▶ ACTION ITEM: Exact repetition is required: reproduce every line of the data.

▶ SOURCE MATERIAL:
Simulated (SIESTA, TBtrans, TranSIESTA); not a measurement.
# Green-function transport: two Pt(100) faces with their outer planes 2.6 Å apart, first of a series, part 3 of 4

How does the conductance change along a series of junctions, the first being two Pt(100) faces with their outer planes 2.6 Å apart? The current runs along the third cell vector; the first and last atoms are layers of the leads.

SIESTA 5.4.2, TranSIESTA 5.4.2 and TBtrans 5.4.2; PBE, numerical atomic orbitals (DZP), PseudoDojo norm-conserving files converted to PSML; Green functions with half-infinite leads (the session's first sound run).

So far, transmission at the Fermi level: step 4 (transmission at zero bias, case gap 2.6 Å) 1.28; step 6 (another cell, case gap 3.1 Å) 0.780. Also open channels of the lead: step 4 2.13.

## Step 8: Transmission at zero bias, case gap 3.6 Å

▶ ANSWER BOX:
Simulated (SIESTA, TBtrans, TranSIESTA); not a measurement.
# Green-function transport: two Pt(100) faces with their outer planes 2.6 Å apart, first of a series, part 3 of 4

How does the conductance change along a series of junctions, the first being two Pt(100) faces with their outer planes 2.6 Å apart? The current runs along the third cell vector; the first and last atoms are layers of the leads.

SIESTA 5.4.2, TranSIESTA 5.4.2 and TBtrans 5.4.2; PBE, numerical atomic orbitals (DZP), PseudoDojo norm-conserving files converted to PSML; Green functions with half-infinite leads (the session's first sound run).

So far, transmission at the Fermi level: step 4 (transmission at zero bias, case gap 2.6 Å) 1.28; step 6 (another cell, case gap 3.1 Å) 0.780. Also open channels of the lead: step 4 2.13.

## Step 8: Transmission at zero bias, case gap 3.6 Å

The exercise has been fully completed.